> [ASSIGNMENT]:
Write out exactly the lines below that run from the one containing "The structure was" through the one containing "The change under", both included, with no other lines.

> [STORED DATA]:
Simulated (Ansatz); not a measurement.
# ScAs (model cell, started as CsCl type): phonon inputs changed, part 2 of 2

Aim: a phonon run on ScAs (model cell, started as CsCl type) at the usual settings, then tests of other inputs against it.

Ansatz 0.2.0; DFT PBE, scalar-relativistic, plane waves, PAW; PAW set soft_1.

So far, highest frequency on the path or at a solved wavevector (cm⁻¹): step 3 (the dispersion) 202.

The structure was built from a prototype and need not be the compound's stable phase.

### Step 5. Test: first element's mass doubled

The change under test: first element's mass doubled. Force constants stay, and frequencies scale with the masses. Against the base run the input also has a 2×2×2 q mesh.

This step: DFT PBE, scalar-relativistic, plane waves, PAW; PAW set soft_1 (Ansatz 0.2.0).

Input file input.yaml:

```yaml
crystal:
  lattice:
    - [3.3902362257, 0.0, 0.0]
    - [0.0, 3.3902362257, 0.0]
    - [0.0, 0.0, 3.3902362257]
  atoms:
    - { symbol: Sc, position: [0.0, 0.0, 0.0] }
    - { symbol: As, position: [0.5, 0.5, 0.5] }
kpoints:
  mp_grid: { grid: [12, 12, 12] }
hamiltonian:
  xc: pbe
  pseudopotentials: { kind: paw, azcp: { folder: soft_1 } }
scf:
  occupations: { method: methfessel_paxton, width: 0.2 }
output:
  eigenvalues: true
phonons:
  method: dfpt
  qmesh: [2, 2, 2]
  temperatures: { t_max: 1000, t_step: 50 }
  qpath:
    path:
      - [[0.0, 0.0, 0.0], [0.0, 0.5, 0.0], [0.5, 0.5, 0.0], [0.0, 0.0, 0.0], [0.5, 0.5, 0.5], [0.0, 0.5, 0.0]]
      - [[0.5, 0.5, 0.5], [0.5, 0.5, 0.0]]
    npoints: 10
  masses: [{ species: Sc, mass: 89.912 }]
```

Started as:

> [EXERCISE OUTPUT]:
The structure was built from a prototype and need not be the compound's stable phase.

### Step 5. Test: first element's mass doubled

The change under test: first element's mass doubled. Force constants stay, and frequencies scale with the masses. Against the base run the input also has a 2×2×2 q mesh.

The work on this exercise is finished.